Supplied records Start Marker

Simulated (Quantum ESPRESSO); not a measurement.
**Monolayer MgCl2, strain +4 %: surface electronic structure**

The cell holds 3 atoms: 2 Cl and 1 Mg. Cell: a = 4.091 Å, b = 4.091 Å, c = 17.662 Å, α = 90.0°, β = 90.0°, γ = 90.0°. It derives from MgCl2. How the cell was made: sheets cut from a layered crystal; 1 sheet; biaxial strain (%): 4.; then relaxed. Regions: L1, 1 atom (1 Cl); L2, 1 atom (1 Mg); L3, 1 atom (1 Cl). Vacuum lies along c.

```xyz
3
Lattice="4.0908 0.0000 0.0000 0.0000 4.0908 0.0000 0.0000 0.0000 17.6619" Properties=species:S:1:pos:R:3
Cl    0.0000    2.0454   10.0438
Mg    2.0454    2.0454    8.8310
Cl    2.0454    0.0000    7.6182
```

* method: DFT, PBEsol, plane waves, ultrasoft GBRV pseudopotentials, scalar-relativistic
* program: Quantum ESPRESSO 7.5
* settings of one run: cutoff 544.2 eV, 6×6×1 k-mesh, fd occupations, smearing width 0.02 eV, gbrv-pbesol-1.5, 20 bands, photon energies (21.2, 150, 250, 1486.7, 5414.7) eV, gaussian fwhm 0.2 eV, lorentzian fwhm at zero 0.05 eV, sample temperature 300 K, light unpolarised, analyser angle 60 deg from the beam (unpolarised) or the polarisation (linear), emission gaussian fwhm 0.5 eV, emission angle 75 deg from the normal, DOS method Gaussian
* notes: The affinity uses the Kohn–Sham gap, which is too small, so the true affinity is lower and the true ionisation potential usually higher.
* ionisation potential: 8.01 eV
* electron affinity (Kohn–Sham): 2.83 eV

Supplied records End Marker

Would you output all the records above exactly as written?

Simulated (Quantum ESPRESSO); not a measurement.
**Monolayer MgCl2, strain +4 %: surface electronic structure**

The cell holds 3 atoms: 2 Cl and 1 Mg. Cell: a = 4.091 Å, b = 4.091 Å, c = 17.662 Å, α = 90.0°, β = 90.0°, γ = 90.0°. It derives from MgCl2. How the cell was made: sheets cut from a layered crystal; 1 sheet; biaxial strain (%): 4.; then relaxed. Regions: L1, 1 atom (1 Cl); L2, 1 atom (1 Mg); L3, 1 atom (1 Cl). Vacuum lies along c.

```xyz
3
Lattice="4.0908 0.0000 0.0000 0.0000 4.0908 0.0000 0.0000 0.0000 17.6619" Properties=species:S:1:pos:R:3
Cl    0.0000    2.0454   10.0438
Mg    2.0454    2.0454    8.8310
Cl    2.0454    0.0000    7.6182
```

* method: DFT, PBEsol, plane waves, ultrasoft GBRV pseudopotentials, scalar-relativistic
* program: Quantum ESPRESSO 7.5
* settings of one run: cutoff 544.2 eV, 6×6×1 k-mesh, fd occupations, smearing width 0.02 eV, gbrv-pbesol-1.5, 20 bands, photon energies (21.2, 150, 250, 1486.7, 5414.7) eV, gaussian fwhm 0.2 eV, lorentzian fwhm at zero 0.05 eV, sample temperature 300 K, light unpolarised, analyser angle 60 deg from the beam (unpolarised) or the polarisation (linear), emission gaussian fwhm 0.5 eV, emission angle 75 deg from the normal, DOS method Gaussian
* notes: The affinity uses the Kohn–Sham gap, which is too small, so the true affinity is lower and the true ionisation potential usually higher.
* ionisation potential: 8.01 eV
* electron affinity (Kohn–Sham): 2.83 eV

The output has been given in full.